Information shown:
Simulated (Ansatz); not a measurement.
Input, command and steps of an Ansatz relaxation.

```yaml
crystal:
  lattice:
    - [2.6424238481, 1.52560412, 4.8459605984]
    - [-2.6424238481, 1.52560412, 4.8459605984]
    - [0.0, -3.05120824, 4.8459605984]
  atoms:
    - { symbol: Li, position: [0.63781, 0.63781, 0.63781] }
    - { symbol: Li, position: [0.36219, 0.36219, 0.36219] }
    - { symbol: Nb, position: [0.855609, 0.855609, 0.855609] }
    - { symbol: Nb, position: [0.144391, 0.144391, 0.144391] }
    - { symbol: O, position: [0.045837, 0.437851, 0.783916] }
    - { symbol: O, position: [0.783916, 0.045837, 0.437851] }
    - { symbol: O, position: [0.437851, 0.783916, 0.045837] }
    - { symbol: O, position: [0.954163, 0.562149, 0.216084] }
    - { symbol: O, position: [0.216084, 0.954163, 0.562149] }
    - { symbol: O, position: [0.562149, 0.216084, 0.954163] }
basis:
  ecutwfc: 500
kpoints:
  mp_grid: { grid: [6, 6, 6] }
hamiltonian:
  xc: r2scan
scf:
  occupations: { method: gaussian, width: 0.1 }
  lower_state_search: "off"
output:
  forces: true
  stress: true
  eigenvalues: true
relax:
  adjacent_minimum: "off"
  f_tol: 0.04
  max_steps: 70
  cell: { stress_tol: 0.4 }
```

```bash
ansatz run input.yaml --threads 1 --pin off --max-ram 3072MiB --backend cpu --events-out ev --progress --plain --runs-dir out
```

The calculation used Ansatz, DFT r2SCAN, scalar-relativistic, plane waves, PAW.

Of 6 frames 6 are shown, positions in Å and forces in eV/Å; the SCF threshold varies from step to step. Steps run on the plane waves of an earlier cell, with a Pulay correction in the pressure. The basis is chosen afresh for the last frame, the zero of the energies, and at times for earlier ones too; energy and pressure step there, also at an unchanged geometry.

Task item: In the reply, include exactly the lines from the beginning of the entries above through the line holding "The calculation used", and nothing besides.

Answer section:
Simulated (Ansatz); not a measurement.
Input, command and steps of an Ansatz relaxation.

```yaml
crystal:
  lattice:
    - [2.6424238481, 1.52560412, 4.8459605984]
    - [-2.6424238481, 1.52560412, 4.8459605984]
    - [0.0, -3.05120824, 4.8459605984]
  atoms:
    - { symbol: Li, position: [0.63781, 0.63781, 0.63781] }
    - { symbol: Li, position: [0.36219, 0.36219, 0.36219] }
    - { symbol: Nb, position: [0.855609, 0.855609, 0.855609] }
    - { symbol: Nb, position: [0.144391, 0.144391, 0.144391] }
    - { symbol: O, position: [0.045837, 0.437851, 0.783916] }
    - { symbol: O, position: [0.783916, 0.045837, 0.437851] }
    - { symbol: O, position: [0.437851, 0.783916, 0.045837] }
    - { symbol: O, position: [0.954163, 0.562149, 0.216084] }
    - { symbol: O, position: [0.216084, 0.954163, 0.562149] }
    - { symbol: O, position: [0.562149, 0.216084, 0.954163] }
basis:
  ecutwfc: 500
kpoints:
  mp_grid: { grid: [6, 6, 6] }
hamiltonian:
  xc: r2scan
scf:
  occupations: { method: gaussian, width: 0.1 }
  lower_state_search: "off"
output:
  forces: true
  stress: true
  eigenvalues: true
relax:
  adjacent_minimum: "off"
  f_tol: 0.04
  max_steps: 70
  cell: { stress_tol: 0.4 }
```

```bash
ansatz run input.yaml --threads 1 --pin off --max-ram 3072MiB --backend cpu --events-out ev --progress --plain --runs-dir out
```

The calculation used Ansatz, DFT r2SCAN, scalar-relativistic, plane waves, PAW.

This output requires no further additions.